▶ **WORK REQUEST**: Output must match the data below exactly from its first line through the line that contains "0.08 Å along x?", with no other line.

┏━━
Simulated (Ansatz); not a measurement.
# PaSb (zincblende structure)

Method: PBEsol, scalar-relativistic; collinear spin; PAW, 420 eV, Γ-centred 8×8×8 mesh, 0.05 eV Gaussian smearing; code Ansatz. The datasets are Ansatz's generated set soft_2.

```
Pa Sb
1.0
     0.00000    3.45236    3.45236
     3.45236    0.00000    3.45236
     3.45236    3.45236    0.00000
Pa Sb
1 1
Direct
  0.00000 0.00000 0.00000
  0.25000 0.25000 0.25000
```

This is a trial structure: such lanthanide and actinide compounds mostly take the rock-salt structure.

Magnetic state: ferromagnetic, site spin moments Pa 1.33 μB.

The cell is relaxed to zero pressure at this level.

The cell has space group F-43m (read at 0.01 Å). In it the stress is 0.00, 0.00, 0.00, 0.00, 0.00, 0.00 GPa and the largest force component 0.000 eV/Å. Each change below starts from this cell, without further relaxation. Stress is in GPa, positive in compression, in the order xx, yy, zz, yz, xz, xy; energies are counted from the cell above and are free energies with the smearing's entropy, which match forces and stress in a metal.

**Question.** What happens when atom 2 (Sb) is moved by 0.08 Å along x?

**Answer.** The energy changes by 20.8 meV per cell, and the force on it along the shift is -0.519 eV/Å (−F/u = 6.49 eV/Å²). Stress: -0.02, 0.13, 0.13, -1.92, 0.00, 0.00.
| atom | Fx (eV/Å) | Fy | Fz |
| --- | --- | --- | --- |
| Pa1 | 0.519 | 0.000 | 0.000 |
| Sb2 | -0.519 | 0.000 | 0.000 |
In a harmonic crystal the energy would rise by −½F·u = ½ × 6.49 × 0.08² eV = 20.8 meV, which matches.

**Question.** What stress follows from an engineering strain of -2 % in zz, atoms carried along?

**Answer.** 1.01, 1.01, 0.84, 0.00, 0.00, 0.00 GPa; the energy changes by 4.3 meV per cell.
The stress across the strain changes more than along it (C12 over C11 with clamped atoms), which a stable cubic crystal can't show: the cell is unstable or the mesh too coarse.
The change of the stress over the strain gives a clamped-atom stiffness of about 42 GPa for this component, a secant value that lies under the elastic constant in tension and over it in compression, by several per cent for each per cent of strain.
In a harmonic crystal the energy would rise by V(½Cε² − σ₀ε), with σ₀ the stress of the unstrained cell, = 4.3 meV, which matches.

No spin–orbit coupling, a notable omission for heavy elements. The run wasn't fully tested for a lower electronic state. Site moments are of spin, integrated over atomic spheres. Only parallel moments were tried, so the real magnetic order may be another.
┗━━

▶ **EXERCISE ANSWER**:
Simulated (Ansatz); not a measurement.
# PaSb (zincblende structure)

Method: PBEsol, scalar-relativistic; collinear spin; PAW, 420 eV, Γ-centred 8×8×8 mesh, 0.05 eV Gaussian smearing; code Ansatz. The datasets are Ansatz's generated set soft_2.

```
Pa Sb
1.0
     0.00000    3.45236    3.45236
     3.45236    0.00000    3.45236
     3.45236    3.45236    0.00000
Pa Sb
1 1
Direct
  0.00000 0.00000 0.00000
  0.25000 0.25000 0.25000
```

This is a trial structure: such lanthanide and actinide compounds mostly take the rock-salt structure.

Magnetic state: ferromagnetic, site spin moments Pa 1.33 μB.

The cell is relaxed to zero pressure at this level.

The cell has space group F-43m (read at 0.01 Å). In it the stress is 0.00, 0.00, 0.00, 0.00, 0.00, 0.00 GPa and the largest force component 0.000 eV/Å. Each change below starts from this cell, without further relaxation. Stress is in GPa, positive in compression, in the order xx, yy, zz, yz, xz, xy; energies are counted from the cell above and are free energies with the smearing's entropy, which match forces and stress in a metal.

**Question.** What happens when atom 2 (Sb) is moved by 0.08 Å along x?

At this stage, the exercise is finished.